ASSIGNED TASK
How does the data below read from its first line through the line containing "Level of theory: RKS"? Print those lines exactly.

▶

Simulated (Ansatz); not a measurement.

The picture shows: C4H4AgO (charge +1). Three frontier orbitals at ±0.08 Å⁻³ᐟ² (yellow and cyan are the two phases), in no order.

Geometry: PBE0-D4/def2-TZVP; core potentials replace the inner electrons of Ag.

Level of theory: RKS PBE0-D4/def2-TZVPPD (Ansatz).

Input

◀

TASK OUTPUT
Simulated (Ansatz); not a measurement.

The picture shows: C4H4AgO (charge +1). Three frontier orbitals at ±0.08 Å⁻³ᐟ² (yellow and cyan are the two phases), in no order.

Geometry: PBE0-D4/def2-TZVP; core potentials replace the inner electrons of Ag.

Level of theory: RKS PBE0-D4/def2-TZVPPD (Ansatz).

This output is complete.